REQUIREMENT: Output a verbatim copy of the data, cut off after the line that contains "C4H2N has 7".

SUPPLIED INFORMATION:
= Beginning of Section =

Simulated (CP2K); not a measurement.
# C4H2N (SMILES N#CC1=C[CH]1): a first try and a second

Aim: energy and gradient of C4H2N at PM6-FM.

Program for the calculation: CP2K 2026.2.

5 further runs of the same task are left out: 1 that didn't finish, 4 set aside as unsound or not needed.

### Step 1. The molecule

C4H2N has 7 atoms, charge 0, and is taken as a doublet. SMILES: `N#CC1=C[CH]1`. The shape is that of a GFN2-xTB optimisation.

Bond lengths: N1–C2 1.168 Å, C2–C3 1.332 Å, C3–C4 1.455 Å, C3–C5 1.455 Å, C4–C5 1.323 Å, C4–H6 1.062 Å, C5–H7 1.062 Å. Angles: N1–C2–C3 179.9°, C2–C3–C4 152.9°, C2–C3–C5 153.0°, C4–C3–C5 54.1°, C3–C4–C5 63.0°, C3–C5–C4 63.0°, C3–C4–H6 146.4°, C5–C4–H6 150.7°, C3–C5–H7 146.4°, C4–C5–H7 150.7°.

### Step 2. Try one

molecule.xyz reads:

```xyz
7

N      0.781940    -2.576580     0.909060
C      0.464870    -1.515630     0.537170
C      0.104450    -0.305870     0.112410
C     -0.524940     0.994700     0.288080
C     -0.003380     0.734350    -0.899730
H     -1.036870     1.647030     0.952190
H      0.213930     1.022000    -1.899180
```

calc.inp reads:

= End of Section =

ANSWER SPACE:
Simulated (CP2K); not a measurement.
# C4H2N (SMILES N#CC1=C[CH]1): a first try and a second

Aim: energy and gradient of C4H2N at PM6-FM.

Program for the calculation: CP2K 2026.2.

5 further runs of the same task are left out: 1 that didn't finish, 4 set aside as unsound or not needed.

### Step 1. The molecule

C4H2N has 7 atoms, charge 0, and is taken as a doublet. SMILES: `N#CC1=C[CH]1`. The shape is that of a GFN2-xTB optimisation.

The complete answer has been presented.